Set down the entries below once more, precisely as they stand.

[Data to examine]

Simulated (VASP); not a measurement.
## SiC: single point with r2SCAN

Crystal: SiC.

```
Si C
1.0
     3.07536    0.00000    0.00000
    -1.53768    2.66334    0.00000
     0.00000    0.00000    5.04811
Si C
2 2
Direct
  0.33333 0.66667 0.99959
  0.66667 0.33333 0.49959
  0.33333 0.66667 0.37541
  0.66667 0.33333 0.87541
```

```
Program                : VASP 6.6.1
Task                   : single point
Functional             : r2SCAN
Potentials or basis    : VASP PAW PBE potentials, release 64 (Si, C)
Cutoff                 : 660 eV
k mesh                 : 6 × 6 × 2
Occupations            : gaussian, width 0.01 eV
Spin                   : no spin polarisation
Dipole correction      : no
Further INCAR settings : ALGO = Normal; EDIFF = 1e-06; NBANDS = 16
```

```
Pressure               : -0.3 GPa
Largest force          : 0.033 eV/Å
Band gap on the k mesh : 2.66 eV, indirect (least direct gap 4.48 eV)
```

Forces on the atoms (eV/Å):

[/Data to examine]

Response area:
Simulated (VASP); not a measurement.
## SiC: single point with r2SCAN

Crystal: SiC.

```
Si C
1.0
     3.07536    0.00000    0.00000
    -1.53768    2.66334    0.00000
     0.00000    0.00000    5.04811
Si C
2 2
Direct
  0.33333 0.66667 0.99959
  0.66667 0.33333 0.49959
  0.33333 0.66667 0.37541
  0.66667 0.33333 0.87541
```

```
Program                : VASP 6.6.1
Task                   : single point
Functional             : r2SCAN
Potentials or basis    : VASP PAW PBE potentials, release 64 (Si, C)
Cutoff                 : 660 eV
k mesh                 : 6 × 6 × 2
Occupations            : gaussian, width 0.01 eV
Spin                   : no spin polarisation
Dipole correction      : no
Further INCAR settings : ALGO = Normal; EDIFF = 1e-06; NBANDS = 16
```

```
Pressure               : -0.3 GPa
Largest force          : 0.033 eV/Å
Band gap on the k mesh : 2.66 eV, indirect (least direct gap 4.48 eV)
```

Forces on the atoms (eV/Å):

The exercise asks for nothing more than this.